Provided data:
========
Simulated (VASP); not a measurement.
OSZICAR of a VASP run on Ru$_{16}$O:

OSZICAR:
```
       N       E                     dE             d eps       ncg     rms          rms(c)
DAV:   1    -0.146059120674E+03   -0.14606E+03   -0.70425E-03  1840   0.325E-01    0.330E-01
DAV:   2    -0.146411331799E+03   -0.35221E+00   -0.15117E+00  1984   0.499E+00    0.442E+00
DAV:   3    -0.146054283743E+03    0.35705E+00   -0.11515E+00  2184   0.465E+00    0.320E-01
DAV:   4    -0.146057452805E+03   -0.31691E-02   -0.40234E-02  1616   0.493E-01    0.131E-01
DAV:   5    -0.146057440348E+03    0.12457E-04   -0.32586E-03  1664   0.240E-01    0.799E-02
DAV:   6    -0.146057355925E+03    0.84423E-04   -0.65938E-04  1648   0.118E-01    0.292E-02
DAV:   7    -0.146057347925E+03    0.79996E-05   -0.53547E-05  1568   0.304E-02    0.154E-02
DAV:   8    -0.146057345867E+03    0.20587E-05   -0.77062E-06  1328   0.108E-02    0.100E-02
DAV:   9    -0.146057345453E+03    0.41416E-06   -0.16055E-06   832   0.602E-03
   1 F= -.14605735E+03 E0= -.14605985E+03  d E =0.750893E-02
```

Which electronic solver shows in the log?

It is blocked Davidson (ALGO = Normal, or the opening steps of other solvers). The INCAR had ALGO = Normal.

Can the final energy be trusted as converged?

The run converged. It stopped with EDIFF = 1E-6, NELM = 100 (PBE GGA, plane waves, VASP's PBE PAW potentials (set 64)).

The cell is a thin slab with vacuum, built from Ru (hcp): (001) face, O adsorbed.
========

Exercise: Would you restate, word for word, every line of the listing from its first line through the line with "The run converged."?

Exercise response:
Simulated (VASP); not a measurement.
OSZICAR of a VASP run on Ru$_{16}$O:

OSZICAR:
```
       N       E                     dE             d eps       ncg     rms          rms(c)
DAV:   1    -0.146059120674E+03   -0.14606E+03   -0.70425E-03  1840   0.325E-01    0.330E-01
DAV:   2    -0.146411331799E+03   -0.35221E+00   -0.15117E+00  1984   0.499E+00    0.442E+00
DAV:   3    -0.146054283743E+03    0.35705E+00   -0.11515E+00  2184   0.465E+00    0.320E-01
DAV:   4    -0.146057452805E+03   -0.31691E-02   -0.40234E-02  1616   0.493E-01    0.131E-01
DAV:   5    -0.146057440348E+03    0.12457E-04   -0.32586E-03  1664   0.240E-01    0.799E-02
DAV:   6    -0.146057355925E+03    0.84423E-04   -0.65938E-04  1648   0.118E-01    0.292E-02
DAV:   7    -0.146057347925E+03    0.79996E-05   -0.53547E-05  1568   0.304E-02    0.154E-02
DAV:   8    -0.146057345867E+03    0.20587E-05   -0.77062E-06  1328   0.108E-02    0.100E-02
DAV:   9    -0.146057345453E+03    0.41416E-06   -0.16055E-06   832   0.602E-03
   1 F= -.14605735E+03 E0= -.14605985E+03  d E =0.750893E-02
```

Which electronic solver shows in the log?

It is blocked Davidson (ALGO = Normal, or the opening steps of other solvers). The INCAR had ALGO = Normal.

Can the final energy be trusted as converged?

The run converged. It stopped with EDIFF = 1E-6, NELM = 100 (PBE GGA, plane waves, VASP's PBE PAW potentials (set 64)).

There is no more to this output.